Work request >> Of all the entries below, retype only the lines from the one with "Answer: The computed" through the one with "Starting structure: a", exactly as they appear.

Records provided >>
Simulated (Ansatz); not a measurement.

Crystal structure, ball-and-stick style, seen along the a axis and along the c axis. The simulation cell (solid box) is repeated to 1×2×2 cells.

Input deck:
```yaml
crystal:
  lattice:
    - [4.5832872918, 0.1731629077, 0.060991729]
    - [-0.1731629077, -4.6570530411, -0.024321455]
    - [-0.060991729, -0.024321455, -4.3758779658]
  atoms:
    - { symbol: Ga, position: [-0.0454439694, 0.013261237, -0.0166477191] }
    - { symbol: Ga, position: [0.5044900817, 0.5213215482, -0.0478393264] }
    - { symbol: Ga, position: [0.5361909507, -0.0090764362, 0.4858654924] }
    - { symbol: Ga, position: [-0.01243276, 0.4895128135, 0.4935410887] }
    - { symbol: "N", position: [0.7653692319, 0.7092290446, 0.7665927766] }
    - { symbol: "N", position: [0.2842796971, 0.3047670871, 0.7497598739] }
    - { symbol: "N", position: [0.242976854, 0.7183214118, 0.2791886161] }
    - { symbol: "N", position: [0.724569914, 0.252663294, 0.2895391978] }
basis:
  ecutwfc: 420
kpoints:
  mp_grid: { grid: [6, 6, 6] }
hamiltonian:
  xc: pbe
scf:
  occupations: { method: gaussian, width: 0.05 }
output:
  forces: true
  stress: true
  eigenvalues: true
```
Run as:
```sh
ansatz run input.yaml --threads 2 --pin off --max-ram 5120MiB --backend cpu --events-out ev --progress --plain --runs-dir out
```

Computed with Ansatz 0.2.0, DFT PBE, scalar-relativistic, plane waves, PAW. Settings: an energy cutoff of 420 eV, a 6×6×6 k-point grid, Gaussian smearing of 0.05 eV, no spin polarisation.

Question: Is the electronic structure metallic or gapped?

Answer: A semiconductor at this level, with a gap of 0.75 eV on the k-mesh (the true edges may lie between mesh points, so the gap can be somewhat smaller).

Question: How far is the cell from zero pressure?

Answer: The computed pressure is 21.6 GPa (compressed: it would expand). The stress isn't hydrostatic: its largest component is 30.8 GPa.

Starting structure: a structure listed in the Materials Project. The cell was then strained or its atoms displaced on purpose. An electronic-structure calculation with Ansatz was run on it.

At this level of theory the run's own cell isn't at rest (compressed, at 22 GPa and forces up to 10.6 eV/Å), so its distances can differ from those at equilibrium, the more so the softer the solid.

Exercise response >>
Answer: The computed pressure is 21.6 GPa (compressed: it would expand). The stress isn't hydrostatic: its largest component is 30.8 GPa.

Starting structure: a structure listed in the Materials Project. The cell was then strained or its atoms displaced on purpose. An electronic-structure calculation with Ansatz was run on it.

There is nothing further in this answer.